[TASK ITEM]:
Return the records below character for character.

[EXCERPTED RECORDS]:
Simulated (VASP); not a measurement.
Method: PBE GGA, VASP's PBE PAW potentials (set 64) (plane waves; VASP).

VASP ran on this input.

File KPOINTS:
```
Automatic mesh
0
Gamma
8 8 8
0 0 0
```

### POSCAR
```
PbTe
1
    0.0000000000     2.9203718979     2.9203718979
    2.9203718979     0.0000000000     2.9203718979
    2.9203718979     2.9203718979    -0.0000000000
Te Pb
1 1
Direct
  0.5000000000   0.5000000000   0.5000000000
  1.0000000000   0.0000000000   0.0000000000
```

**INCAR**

[ANSWER SECTION]:
Simulated (VASP); not a measurement.
Method: PBE GGA, VASP's PBE PAW potentials (set 64) (plane waves; VASP).

VASP ran on this input.

File KPOINTS:
```
Automatic mesh
0
Gamma
8 8 8
0 0 0
```

### POSCAR
```
PbTe
1
    0.0000000000     2.9203718979     2.9203718979
    2.9203718979     0.0000000000     2.9203718979
    2.9203718979     2.9203718979    -0.0000000000
Te Pb
1 1
Direct
  0.5000000000   0.5000000000   0.5000000000
  1.0000000000   0.0000000000   0.0000000000
```

**INCAR**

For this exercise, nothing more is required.